* **WORK REQUEST**:
Every record below must be returned exactly as it was received.

* **DATASET ENTRIES**:
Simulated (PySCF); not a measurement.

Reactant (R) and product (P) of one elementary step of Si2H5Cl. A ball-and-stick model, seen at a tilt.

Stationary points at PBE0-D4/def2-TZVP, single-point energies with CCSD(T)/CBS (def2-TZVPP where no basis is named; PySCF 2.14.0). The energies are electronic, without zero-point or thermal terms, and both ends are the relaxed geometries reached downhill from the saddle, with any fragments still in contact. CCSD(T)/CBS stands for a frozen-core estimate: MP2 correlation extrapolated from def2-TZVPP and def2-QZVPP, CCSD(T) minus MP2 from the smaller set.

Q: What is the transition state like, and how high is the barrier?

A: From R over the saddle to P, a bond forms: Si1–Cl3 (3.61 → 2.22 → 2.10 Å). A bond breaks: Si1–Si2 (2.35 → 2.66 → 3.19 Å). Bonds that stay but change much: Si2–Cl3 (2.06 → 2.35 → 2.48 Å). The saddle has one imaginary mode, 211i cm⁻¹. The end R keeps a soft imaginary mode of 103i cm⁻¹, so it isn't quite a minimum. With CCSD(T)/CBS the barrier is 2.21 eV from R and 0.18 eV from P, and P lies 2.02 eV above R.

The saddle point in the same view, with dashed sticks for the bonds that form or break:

* **TASK SOLUTION**:
Simulated (PySCF); not a measurement.

Reactant (R) and product (P) of one elementary step of Si2H5Cl. A ball-and-stick model, seen at a tilt.

Stationary points at PBE0-D4/def2-TZVP, single-point energies with CCSD(T)/CBS (def2-TZVPP where no basis is named; PySCF 2.14.0). The energies are electronic, without zero-point or thermal terms, and both ends are the relaxed geometries reached downhill from the saddle, with any fragments still in contact. CCSD(T)/CBS stands for a frozen-core estimate: MP2 correlation extrapolated from def2-TZVPP and def2-QZVPP, CCSD(T) minus MP2 from the smaller set.

Q: What is the transition state like, and how high is the barrier?

A: From R over the saddle to P, a bond forms: Si1–Cl3 (3.61 → 2.22 → 2.10 Å). A bond breaks: Si1–Si2 (2.35 → 2.66 → 3.19 Å). Bonds that stay but change much: Si2–Cl3 (2.06 → 2.35 → 2.48 Å). The saddle has one imaginary mode, 211i cm⁻¹. The end R keeps a soft imaginary mode of 103i cm⁻¹, so it isn't quite a minimum. With CCSD(T)/CBS the barrier is 2.21 eV from R and 0.18 eV from P, and P lies 2.02 eV above R.

The saddle point in the same view, with dashed sticks for the bonds that form or break:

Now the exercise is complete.